Set the listing down again, exactly as it stands below.

= Beginning of Section =
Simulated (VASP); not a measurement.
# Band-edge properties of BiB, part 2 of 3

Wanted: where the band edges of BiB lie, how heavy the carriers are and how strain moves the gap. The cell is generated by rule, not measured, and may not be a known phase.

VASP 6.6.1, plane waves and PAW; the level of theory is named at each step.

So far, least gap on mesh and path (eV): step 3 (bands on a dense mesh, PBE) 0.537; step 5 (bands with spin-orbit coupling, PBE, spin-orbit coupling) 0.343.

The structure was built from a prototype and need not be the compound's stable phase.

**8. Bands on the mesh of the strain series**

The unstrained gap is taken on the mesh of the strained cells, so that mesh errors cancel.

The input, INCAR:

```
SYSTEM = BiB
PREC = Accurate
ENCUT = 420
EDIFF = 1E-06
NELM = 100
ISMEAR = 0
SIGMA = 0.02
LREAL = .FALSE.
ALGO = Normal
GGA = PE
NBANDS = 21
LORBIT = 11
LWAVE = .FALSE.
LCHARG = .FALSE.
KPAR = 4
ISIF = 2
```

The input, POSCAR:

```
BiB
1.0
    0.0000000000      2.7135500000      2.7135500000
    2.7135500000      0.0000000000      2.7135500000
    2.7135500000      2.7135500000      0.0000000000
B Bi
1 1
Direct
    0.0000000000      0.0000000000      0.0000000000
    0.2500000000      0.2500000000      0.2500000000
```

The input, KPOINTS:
= End of Section =

Expected answer |
Simulated (VASP); not a measurement.
# Band-edge properties of BiB, part 2 of 3

Wanted: where the band edges of BiB lie, how heavy the carriers are and how strain moves the gap. The cell is generated by rule, not measured, and may not be a known phase.

VASP 6.6.1, plane waves and PAW; the level of theory is named at each step.

So far, least gap on mesh and path (eV): step 3 (bands on a dense mesh, PBE) 0.537; step 5 (bands with spin-orbit coupling, PBE, spin-orbit coupling) 0.343.

The structure was built from a prototype and need not be the compound's stable phase.

**8. Bands on the mesh of the strain series**

The unstrained gap is taken on the mesh of the strained cells, so that mesh errors cancel.

The input, INCAR:

```
SYSTEM = BiB
PREC = Accurate
ENCUT = 420
EDIFF = 1E-06
NELM = 100
ISMEAR = 0
SIGMA = 0.02
LREAL = .FALSE.
ALGO = Normal
GGA = PE
NBANDS = 21
LORBIT = 11
LWAVE = .FALSE.
LCHARG = .FALSE.
KPAR = 4
ISIF = 2
```

The input, POSCAR:

```
BiB
1.0
    0.0000000000      2.7135500000      2.7135500000
    2.7135500000      0.0000000000      2.7135500000
    2.7135500000      2.7135500000      0.0000000000
B Bi
1 1
Direct
    0.0000000000      0.0000000000      0.0000000000
    0.2500000000      0.2500000000      0.2500000000
```

The input, KPOINTS:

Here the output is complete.